→ Data extract:
[Start of Attachment]
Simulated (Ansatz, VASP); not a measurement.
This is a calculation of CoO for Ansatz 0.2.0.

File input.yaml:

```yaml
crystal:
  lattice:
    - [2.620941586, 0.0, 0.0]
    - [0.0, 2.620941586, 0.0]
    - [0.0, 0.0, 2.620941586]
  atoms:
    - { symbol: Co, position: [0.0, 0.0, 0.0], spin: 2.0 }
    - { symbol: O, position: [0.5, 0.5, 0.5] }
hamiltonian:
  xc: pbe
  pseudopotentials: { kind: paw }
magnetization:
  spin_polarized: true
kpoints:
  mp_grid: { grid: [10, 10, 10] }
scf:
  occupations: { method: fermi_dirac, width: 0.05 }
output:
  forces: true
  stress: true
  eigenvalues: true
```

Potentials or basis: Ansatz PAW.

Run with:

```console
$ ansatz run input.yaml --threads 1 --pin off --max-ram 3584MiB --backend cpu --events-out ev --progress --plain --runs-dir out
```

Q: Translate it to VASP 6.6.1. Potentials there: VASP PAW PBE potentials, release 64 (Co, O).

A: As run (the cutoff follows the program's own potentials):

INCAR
[End of Attachment]

→ Exercise: In the entries above, find the line with "Potentials or basis: Ansatz PAW." and the line with "A: As run (the", then set down exactly those two and every line between them, nothing else.

→ Task response:
Potentials or basis: Ansatz PAW.

Run with:

```console
$ ansatz run input.yaml --threads 1 --pin off --max-ram 3584MiB --backend cpu --events-out ev --progress --plain --runs-dir out
```

Q: Translate it to VASP 6.6.1. Potentials there: VASP PAW PBE potentials, release 64 (Co, O).

A: As run (the cutoff follows the program's own potentials):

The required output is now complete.